Brief
Copy verbatim the block of lines in the entries below whose first line contains "GaAs | ZnS |" and whose last line contains "2.193 | 3.584 |". Leave out all other lines.

Supplied data
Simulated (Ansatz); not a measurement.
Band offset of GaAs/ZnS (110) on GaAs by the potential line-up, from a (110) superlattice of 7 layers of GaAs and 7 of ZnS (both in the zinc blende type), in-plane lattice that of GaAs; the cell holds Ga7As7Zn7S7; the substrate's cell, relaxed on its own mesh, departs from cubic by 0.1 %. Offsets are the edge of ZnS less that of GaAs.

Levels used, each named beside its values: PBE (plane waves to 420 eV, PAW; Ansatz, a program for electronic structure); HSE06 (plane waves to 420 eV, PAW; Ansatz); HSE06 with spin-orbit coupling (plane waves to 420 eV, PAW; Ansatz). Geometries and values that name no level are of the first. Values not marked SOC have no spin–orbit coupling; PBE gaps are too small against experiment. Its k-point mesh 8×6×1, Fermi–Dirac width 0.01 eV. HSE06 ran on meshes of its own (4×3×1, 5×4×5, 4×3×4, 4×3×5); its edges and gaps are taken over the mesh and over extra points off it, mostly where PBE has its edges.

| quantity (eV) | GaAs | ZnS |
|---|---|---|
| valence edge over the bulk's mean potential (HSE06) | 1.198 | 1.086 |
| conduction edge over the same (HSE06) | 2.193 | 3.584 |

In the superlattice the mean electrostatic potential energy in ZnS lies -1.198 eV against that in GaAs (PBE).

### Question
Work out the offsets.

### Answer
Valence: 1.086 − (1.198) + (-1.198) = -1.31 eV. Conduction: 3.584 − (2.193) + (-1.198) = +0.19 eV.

Written solution
| quantity (eV) | GaAs | ZnS |
|---|---|---|
| valence edge over the bulk's mean potential (HSE06) | 1.198 | 1.086 |
| conduction edge over the same (HSE06) | 2.193 | 3.584 |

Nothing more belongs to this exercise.